» Work order
Each record must be repeated exactly as it stands.

*** Records provided Section Begins ***
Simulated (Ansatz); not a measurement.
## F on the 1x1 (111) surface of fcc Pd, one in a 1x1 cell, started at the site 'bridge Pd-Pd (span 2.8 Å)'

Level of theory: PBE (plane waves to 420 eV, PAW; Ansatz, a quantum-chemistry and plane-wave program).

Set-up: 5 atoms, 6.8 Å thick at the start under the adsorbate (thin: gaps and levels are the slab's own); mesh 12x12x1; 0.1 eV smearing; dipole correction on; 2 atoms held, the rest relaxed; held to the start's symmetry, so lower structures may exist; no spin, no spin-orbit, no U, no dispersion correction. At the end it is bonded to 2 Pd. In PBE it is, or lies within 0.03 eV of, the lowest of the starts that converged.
*** Records provided Section Ends ***

» Answer box
Simulated (Ansatz); not a measurement.
## F on the 1x1 (111) surface of fcc Pd, one in a 1x1 cell, started at the site 'bridge Pd-Pd (span 2.8 Å)'

Level of theory: PBE (plane waves to 420 eV, PAW; Ansatz, a quantum-chemistry and plane-wave program).

Set-up: 5 atoms, 6.8 Å thick at the start under the adsorbate (thin: gaps and levels are the slab's own); mesh 12x12x1; 0.1 eV smearing; dipole correction on; 2 atoms held, the rest relaxed; held to the start's symmetry, so lower structures may exist; no spin, no spin-orbit, no U, no dispersion correction. At the end it is bonded to 2 Pd. In PBE it is, or lies within 0.03 eV of, the lowest of the starts that converged.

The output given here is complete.